### Required action
Beginning with the first line, copy out each line of the material until the line containing "symmetry | x | y | z |" has been copied as well.

•••

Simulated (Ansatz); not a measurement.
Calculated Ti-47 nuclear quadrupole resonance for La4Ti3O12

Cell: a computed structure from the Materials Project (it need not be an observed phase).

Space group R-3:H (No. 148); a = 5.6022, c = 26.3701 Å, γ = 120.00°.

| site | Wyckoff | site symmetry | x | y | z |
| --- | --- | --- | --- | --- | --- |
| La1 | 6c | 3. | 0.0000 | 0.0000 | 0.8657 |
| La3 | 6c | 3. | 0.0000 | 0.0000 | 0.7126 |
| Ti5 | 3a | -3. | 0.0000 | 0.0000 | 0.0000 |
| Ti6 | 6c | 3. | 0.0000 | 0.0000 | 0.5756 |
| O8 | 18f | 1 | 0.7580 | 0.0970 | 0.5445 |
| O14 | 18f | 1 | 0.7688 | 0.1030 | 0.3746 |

•••

### Exercise answer
Simulated (Ansatz); not a measurement.
Calculated Ti-47 nuclear quadrupole resonance for La4Ti3O12

Cell: a computed structure from the Materials Project (it need not be an observed phase).

Space group R-3:H (No. 148); a = 5.6022, c = 26.3701 Å, γ = 120.00°.

| site | Wyckoff | site symmetry | x | y | z |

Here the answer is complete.